# Work item:
What you return should be the lines from the first line of the records below through the line holding "The geometry was", unchanged.

Start of Dataset excerpts
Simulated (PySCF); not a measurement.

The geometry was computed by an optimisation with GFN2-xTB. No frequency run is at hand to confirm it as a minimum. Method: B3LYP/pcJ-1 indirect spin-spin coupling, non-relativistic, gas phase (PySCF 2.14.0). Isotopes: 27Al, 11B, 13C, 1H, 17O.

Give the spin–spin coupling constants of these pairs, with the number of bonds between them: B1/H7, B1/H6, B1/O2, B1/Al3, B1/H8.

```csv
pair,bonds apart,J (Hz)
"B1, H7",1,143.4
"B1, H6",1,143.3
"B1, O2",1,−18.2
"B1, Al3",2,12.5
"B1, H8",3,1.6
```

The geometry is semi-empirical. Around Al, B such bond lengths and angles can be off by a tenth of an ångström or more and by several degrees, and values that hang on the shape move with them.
End of Dataset excerpts

# Response area:
Simulated (PySCF); not a measurement.

The geometry was computed by an optimisation with GFN2-xTB. No frequency run is at hand to confirm it as a minimum. Method: B3LYP/pcJ-1 indirect spin-spin coupling, non-relativistic, gas phase (PySCF 2.14.0). Isotopes: 27Al, 11B, 13C, 1H, 17O.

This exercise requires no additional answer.